• Assigned task
Write out the records again exactly. Nothing should be dropped.

• Data records

########

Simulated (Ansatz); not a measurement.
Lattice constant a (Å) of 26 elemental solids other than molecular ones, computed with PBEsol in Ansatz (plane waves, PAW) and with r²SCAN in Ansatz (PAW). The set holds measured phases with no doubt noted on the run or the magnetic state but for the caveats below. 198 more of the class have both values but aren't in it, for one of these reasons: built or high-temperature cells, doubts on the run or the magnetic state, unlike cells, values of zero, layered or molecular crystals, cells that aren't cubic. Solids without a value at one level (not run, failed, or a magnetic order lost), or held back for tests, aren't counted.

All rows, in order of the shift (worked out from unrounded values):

########

• Task result
Simulated (Ansatz); not a measurement.
Lattice constant a (Å) of 26 elemental solids other than molecular ones, computed with PBEsol in Ansatz (plane waves, PAW) and with r²SCAN in Ansatz (PAW). The set holds measured phases with no doubt noted on the run or the magnetic state but for the caveats below. 198 more of the class have both values but aren't in it, for one of these reasons: built or high-temperature cells, doubts on the run or the magnetic state, unlike cells, values of zero, layered or molecular crystals, cells that aren't cubic. Solids without a value at one level (not run, failed, or a magnetic order lost), or held back for tests, aren't counted.

All rows, in order of the shift (worked out from unrounded values):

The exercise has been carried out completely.